Start of Block
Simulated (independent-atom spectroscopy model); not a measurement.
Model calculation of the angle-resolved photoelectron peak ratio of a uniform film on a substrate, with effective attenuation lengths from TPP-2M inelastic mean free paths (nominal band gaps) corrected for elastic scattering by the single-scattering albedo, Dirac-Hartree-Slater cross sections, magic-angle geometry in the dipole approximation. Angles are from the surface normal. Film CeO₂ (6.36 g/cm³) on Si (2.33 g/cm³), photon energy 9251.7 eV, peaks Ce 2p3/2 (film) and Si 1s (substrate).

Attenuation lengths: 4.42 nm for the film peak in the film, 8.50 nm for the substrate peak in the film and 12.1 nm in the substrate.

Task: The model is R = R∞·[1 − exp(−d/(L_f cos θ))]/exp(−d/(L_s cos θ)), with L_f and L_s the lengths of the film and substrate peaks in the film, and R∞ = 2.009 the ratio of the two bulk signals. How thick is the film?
End of Block

▶ [REQUIRED ACTION]
Take the lines from the top of the data through the one that contains "Attenuation lengths: 4.42" and copy them exactly, leaving out every line after it.

▶ [EXERCISE OUTPUT]
Simulated (independent-atom spectroscopy model); not a measurement.
Model calculation of the angle-resolved photoelectron peak ratio of a uniform film on a substrate, with effective attenuation lengths from TPP-2M inelastic mean free paths (nominal band gaps) corrected for elastic scattering by the single-scattering albedo, Dirac-Hartree-Slater cross sections, magic-angle geometry in the dipole approximation. Angles are from the surface normal. Film CeO₂ (6.36 g/cm³) on Si (2.33 g/cm³), photon energy 9251.7 eV, peaks Ce 2p3/2 (film) and Si 1s (substrate).

Attenuation lengths: 4.42 nm for the film peak in the film, 8.50 nm for the substrate peak in the film and 12.1 nm in the substrate.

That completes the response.